Requirement
Copy out the listing below so that each line matches exactly.

Supplied material
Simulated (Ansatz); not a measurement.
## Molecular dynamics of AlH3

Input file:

Your response
Simulated (Ansatz); not a measurement.
## Molecular dynamics of AlH3

Input file:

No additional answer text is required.